> Assignment
The listing below is to be copied in full, line by line.

(Given data)

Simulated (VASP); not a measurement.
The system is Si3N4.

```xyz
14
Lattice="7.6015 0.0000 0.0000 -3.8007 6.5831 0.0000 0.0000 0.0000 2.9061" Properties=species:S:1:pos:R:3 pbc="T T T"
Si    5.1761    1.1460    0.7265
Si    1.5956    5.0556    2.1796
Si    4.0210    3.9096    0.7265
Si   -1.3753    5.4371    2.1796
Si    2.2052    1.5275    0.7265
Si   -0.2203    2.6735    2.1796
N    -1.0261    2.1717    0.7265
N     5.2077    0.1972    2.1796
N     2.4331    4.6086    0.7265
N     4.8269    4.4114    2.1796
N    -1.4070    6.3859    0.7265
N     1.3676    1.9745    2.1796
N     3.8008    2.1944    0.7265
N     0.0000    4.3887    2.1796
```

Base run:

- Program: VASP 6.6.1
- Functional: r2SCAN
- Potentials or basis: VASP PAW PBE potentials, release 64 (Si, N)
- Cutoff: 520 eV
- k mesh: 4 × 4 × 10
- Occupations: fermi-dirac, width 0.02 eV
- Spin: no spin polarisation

(End Given data)

> Response
Simulated (VASP); not a measurement.
The system is Si3N4.

```xyz
14
Lattice="7.6015 0.0000 0.0000 -3.8007 6.5831 0.0000 0.0000 0.0000 2.9061" Properties=species:S:1:pos:R:3 pbc="T T T"
Si    5.1761    1.1460    0.7265
Si    1.5956    5.0556    2.1796
Si    4.0210    3.9096    0.7265
Si   -1.3753    5.4371    2.1796
Si    2.2052    1.5275    0.7265
Si   -0.2203    2.6735    2.1796
N    -1.0261    2.1717    0.7265
N     5.2077    0.1972    2.1796
N     2.4331    4.6086    0.7265
N     4.8269    4.4114    2.1796
N    -1.4070    6.3859    0.7265
N     1.3676    1.9745    2.1796
N     3.8008    2.1944    0.7265
N     0.0000    4.3887    2.1796
```

Base run:

- Program: VASP 6.6.1
- Functional: r2SCAN
- Potentials or basis: VASP PAW PBE potentials, release 64 (Si, N)
- Cutoff: 520 eV
- k mesh: 4 × 4 × 10
- Occupations: fermi-dirac, width 0.02 eV
- Spin: no spin polarisation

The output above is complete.